--- START ---

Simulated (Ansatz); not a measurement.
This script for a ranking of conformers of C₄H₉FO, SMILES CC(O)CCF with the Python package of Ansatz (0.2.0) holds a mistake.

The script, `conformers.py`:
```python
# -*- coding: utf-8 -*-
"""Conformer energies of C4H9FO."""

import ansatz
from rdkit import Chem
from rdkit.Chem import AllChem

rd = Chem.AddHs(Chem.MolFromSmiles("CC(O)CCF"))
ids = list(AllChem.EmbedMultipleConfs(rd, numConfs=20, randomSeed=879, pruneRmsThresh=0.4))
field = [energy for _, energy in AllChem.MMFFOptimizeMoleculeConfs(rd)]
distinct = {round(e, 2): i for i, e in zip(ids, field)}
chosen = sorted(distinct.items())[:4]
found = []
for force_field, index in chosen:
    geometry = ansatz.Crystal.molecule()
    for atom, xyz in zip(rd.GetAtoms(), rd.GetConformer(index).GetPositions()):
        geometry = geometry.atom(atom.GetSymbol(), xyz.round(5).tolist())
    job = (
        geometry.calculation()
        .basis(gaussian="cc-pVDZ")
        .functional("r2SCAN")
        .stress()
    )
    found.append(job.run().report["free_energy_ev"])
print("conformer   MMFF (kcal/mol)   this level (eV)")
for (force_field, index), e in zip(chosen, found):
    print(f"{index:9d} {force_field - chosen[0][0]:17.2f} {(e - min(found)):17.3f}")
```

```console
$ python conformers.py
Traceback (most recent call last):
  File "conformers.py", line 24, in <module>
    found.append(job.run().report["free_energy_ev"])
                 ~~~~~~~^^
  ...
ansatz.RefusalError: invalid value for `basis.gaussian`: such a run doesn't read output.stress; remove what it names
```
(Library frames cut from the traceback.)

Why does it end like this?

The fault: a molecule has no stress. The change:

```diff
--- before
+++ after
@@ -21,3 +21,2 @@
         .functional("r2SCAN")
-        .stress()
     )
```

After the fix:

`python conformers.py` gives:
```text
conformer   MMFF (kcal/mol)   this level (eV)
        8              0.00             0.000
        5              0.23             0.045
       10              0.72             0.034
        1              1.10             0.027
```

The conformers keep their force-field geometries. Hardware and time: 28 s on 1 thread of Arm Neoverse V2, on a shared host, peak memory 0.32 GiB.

--- END ---

Starting at the first line of the listing, retype every line up to and including the one with "(Library frames cut from the traceback.)".

Simulated (Ansatz); not a measurement.
This script for a ranking of conformers of C₄H₉FO, SMILES CC(O)CCF with the Python package of Ansatz (0.2.0) holds a mistake.

The script, `conformers.py`:
```python
# -*- coding: utf-8 -*-
"""Conformer energies of C4H9FO."""

import ansatz
from rdkit import Chem
from rdkit.Chem import AllChem

rd = Chem.AddHs(Chem.MolFromSmiles("CC(O)CCF"))
ids = list(AllChem.EmbedMultipleConfs(rd, numConfs=20, randomSeed=879, pruneRmsThresh=0.4))
field = [energy for _, energy in AllChem.MMFFOptimizeMoleculeConfs(rd)]
distinct = {round(e, 2): i for i, e in zip(ids, field)}
chosen = sorted(distinct.items())[:4]
found = []
for force_field, index in chosen:
    geometry = ansatz.Crystal.molecule()
    for atom, xyz in zip(rd.GetAtoms(), rd.GetConformer(index).GetPositions()):
        geometry = geometry.atom(atom.GetSymbol(), xyz.round(5).tolist())
    job = (
        geometry.calculation()
        .basis(gaussian="cc-pVDZ")
        .functional("r2SCAN")
        .stress()
    )
    found.append(job.run().report["free_energy_ev"])
print("conformer   MMFF (kcal/mol)   this level (eV)")
for (force_field, index), e in zip(chosen, found):
    print(f"{index:9d} {force_field - chosen[0][0]:17.2f} {(e - min(found)):17.3f}")
```

```console
$ python conformers.py
Traceback (most recent call last):
  File "conformers.py", line 24, in <module>
    found.append(job.run().report["free_energy_ev"])
                 ~~~~~~~^^
  ...
ansatz.RefusalError: invalid value for `basis.gaussian`: such a run doesn't read output.stress; remove what it names
```
(Library frames cut from the traceback.)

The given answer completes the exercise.